WORK ITEM
Print, exactly as they appear in the listing below, the lines from the line with "# AgO: a two-dimensional strain map" to the line with "1 further run", with both end lines kept.

DATA EXTRACTS
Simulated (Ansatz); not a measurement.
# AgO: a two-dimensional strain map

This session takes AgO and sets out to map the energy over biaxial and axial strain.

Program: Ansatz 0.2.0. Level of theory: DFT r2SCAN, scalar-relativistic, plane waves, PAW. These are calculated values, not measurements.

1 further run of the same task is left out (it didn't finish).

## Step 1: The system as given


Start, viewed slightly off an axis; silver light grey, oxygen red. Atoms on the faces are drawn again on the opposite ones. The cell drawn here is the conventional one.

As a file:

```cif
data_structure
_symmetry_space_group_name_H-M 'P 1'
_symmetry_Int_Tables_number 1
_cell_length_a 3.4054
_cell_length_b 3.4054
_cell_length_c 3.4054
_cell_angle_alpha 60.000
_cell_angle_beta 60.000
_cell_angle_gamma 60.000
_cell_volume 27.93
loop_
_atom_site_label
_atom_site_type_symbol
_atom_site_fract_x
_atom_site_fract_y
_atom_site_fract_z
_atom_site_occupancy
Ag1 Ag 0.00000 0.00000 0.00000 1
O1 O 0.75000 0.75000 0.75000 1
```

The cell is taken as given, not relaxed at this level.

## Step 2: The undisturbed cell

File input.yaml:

YOUR SOLUTION
# AgO: a two-dimensional strain map

This session takes AgO and sets out to map the energy over biaxial and axial strain.

Program: Ansatz 0.2.0. Level of theory: DFT r2SCAN, scalar-relativistic, plane waves, PAW. These are calculated values, not measurements.

1 further run of the same task is left out (it didn't finish).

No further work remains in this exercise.